**Task item**
What you give back should match the listing word for word.

**Data shown**
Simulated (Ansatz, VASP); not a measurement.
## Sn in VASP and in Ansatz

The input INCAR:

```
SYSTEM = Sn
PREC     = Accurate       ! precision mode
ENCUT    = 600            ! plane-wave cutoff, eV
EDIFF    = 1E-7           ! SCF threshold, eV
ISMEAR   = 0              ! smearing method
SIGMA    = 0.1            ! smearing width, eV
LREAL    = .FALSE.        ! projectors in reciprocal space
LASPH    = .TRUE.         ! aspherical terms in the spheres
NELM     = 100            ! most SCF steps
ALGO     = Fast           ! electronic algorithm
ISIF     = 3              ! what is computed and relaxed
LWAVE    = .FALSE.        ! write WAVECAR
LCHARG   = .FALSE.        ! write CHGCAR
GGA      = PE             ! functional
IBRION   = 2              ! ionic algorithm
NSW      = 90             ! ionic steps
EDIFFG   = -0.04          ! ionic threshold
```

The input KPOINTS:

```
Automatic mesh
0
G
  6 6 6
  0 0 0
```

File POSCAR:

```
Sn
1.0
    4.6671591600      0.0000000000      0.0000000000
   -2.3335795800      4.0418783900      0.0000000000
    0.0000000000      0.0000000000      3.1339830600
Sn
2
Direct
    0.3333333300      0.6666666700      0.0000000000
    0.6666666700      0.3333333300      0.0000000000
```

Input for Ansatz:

**Exercise response**
Simulated (Ansatz, VASP); not a measurement.
## Sn in VASP and in Ansatz

The input INCAR:

```
SYSTEM = Sn
PREC     = Accurate       ! precision mode
ENCUT    = 600            ! plane-wave cutoff, eV
EDIFF    = 1E-7           ! SCF threshold, eV
ISMEAR   = 0              ! smearing method
SIGMA    = 0.1            ! smearing width, eV
LREAL    = .FALSE.        ! projectors in reciprocal space
LASPH    = .TRUE.         ! aspherical terms in the spheres
NELM     = 100            ! most SCF steps
ALGO     = Fast           ! electronic algorithm
ISIF     = 3              ! what is computed and relaxed
LWAVE    = .FALSE.        ! write WAVECAR
LCHARG   = .FALSE.        ! write CHGCAR
GGA      = PE             ! functional
IBRION   = 2              ! ionic algorithm
NSW      = 90             ! ionic steps
EDIFFG   = -0.04          ! ionic threshold
```

The input KPOINTS:

```
Automatic mesh
0
G
  6 6 6
  0 0 0
```

File POSCAR:

```
Sn
1.0
    4.6671591600      0.0000000000      0.0000000000
   -2.3335795800      4.0418783900      0.0000000000
    0.0000000000      0.0000000000      3.1339830600
Sn
2
Direct
    0.3333333300      0.6666666700      0.0000000000
    0.6666666700      0.3333333300      0.0000000000
```

Input for Ansatz:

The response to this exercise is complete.